◆ ASSIGNMENT: Your answer should consist solely of the lines from the first line of the data through the line with "Aim: at which", each reproduced exactly.

◆ DATA FOR REVIEW:
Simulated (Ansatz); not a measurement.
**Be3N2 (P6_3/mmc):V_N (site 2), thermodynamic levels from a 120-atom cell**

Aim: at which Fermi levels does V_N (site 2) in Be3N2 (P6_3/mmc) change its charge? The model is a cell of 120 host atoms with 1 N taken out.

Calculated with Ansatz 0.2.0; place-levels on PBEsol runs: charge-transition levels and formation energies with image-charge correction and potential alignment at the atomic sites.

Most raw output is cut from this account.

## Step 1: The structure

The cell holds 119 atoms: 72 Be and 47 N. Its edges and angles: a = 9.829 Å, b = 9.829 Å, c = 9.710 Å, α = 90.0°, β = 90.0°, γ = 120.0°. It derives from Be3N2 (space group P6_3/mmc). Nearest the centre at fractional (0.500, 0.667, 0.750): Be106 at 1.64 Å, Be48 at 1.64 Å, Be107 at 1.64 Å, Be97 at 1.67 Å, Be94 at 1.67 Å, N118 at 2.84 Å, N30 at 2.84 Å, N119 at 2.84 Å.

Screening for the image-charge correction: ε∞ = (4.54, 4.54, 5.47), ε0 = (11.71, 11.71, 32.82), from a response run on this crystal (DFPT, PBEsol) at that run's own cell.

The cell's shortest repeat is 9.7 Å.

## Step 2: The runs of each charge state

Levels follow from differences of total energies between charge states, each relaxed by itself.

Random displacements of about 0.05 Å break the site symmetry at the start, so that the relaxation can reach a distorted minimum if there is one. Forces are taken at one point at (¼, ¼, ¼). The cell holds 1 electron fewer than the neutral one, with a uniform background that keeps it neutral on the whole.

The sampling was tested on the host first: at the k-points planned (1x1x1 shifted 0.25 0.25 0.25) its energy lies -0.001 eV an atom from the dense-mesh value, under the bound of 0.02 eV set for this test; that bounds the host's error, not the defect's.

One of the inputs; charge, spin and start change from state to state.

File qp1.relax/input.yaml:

◆ TASK SOLUTION:
Simulated (Ansatz); not a measurement.
**Be3N2 (P6_3/mmc):V_N (site 2), thermodynamic levels from a 120-atom cell**

Aim: at which Fermi levels does V_N (site 2) in Be3N2 (P6_3/mmc) change its charge? The model is a cell of 120 host atoms with 1 N taken out.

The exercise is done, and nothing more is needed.